┌──
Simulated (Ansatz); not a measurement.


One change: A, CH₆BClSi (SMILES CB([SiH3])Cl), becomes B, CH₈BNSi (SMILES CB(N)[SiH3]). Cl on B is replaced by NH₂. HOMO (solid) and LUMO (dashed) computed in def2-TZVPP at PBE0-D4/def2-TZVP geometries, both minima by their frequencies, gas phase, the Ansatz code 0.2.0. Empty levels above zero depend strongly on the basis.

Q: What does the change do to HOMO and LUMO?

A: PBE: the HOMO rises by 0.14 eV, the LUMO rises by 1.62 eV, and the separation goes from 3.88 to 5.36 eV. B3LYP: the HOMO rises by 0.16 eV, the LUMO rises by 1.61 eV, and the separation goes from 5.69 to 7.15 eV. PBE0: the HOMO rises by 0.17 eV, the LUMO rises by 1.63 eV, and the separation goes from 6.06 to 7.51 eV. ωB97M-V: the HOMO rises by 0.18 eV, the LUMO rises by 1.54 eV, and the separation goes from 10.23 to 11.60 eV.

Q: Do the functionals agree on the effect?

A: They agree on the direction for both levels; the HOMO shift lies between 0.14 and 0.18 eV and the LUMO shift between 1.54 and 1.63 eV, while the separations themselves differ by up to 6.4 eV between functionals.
└──

Work task:
Restate the records above verbatim up to and including the line containing "Q: Do the functionals agree on the effect?".

Expected answer:
Simulated (Ansatz); not a measurement.


One change: A, CH₆BClSi (SMILES CB([SiH3])Cl), becomes B, CH₈BNSi (SMILES CB(N)[SiH3]). Cl on B is replaced by NH₂. HOMO (solid) and LUMO (dashed) computed in def2-TZVPP at PBE0-D4/def2-TZVP geometries, both minima by their frequencies, gas phase, the Ansatz code 0.2.0. Empty levels above zero depend strongly on the basis.

Q: What does the change do to HOMO and LUMO?

A: PBE: the HOMO rises by 0.14 eV, the LUMO rises by 1.62 eV, and the separation goes from 3.88 to 5.36 eV. B3LYP: the HOMO rises by 0.16 eV, the LUMO rises by 1.61 eV, and the separation goes from 5.69 to 7.15 eV. PBE0: the HOMO rises by 0.17 eV, the LUMO rises by 1.63 eV, and the separation goes from 6.06 to 7.51 eV. ωB97M-V: the HOMO rises by 0.18 eV, the LUMO rises by 1.54 eV, and the separation goes from 10.23 to 11.60 eV.

Q: Do the functionals agree on the effect?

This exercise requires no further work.